BRIEF:
Use the entries below and reproduce exactly the lines from the one containing "Style: ball-and-stick. Shown at a tilt." down to the one containing "What changed between the two?", both of them included.

STORED DATA:
+++

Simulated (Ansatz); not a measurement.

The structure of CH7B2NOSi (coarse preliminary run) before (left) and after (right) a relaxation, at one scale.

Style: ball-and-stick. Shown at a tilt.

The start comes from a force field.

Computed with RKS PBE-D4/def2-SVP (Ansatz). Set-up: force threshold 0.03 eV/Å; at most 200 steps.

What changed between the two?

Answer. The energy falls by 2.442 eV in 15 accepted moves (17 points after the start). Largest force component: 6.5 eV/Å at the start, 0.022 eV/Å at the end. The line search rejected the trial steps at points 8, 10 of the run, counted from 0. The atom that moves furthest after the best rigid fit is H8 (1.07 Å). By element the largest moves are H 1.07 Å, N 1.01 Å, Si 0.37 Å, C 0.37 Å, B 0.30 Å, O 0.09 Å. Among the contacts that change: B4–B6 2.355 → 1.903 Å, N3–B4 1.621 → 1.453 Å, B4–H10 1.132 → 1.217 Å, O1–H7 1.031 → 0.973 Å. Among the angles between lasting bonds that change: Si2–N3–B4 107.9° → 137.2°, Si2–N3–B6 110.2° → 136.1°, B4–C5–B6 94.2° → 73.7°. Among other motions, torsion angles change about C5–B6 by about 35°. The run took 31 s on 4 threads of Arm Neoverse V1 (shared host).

+++

PROBLEM SOLUTION:
Style: ball-and-stick. Shown at a tilt.

The start comes from a force field.

Computed with RKS PBE-D4/def2-SVP (Ansatz). Set-up: force threshold 0.03 eV/Å; at most 200 steps.

What changed between the two?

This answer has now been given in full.